INFORMATION:
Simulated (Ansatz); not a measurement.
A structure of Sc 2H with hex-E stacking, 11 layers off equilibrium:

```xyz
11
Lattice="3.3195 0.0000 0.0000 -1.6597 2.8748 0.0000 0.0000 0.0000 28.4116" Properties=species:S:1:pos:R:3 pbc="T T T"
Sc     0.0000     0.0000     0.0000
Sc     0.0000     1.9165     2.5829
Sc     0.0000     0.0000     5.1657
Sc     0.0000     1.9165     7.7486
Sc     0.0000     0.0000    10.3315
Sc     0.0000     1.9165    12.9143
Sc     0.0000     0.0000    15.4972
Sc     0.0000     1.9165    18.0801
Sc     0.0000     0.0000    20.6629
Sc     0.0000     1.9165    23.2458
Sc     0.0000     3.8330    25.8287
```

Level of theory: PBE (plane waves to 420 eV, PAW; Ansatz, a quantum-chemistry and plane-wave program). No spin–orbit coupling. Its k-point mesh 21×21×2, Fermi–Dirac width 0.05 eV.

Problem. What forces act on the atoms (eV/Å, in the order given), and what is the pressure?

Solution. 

WORK INSTRUCTION:
Output the records in full. Keep every character as it is.

TASK RESULT:
Simulated (Ansatz); not a measurement.
A structure of Sc 2H with hex-E stacking, 11 layers off equilibrium:

```xyz
11
Lattice="3.3195 0.0000 0.0000 -1.6597 2.8748 0.0000 0.0000 0.0000 28.4116" Properties=species:S:1:pos:R:3 pbc="T T T"
Sc     0.0000     0.0000     0.0000
Sc     0.0000     1.9165     2.5829
Sc     0.0000     0.0000     5.1657
Sc     0.0000     1.9165     7.7486
Sc     0.0000     0.0000    10.3315
Sc     0.0000     1.9165    12.9143
Sc     0.0000     0.0000    15.4972
Sc     0.0000     1.9165    18.0801
Sc     0.0000     0.0000    20.6629
Sc     0.0000     1.9165    23.2458
Sc     0.0000     3.8330    25.8287
```

Level of theory: PBE (plane waves to 420 eV, PAW; Ansatz, a quantum-chemistry and plane-wave program). No spin–orbit coupling. Its k-point mesh 21×21×2, Fermi–Dirac width 0.05 eV.

Problem. What forces act on the atoms (eV/Å, in the order given), and what is the pressure?

Solution. 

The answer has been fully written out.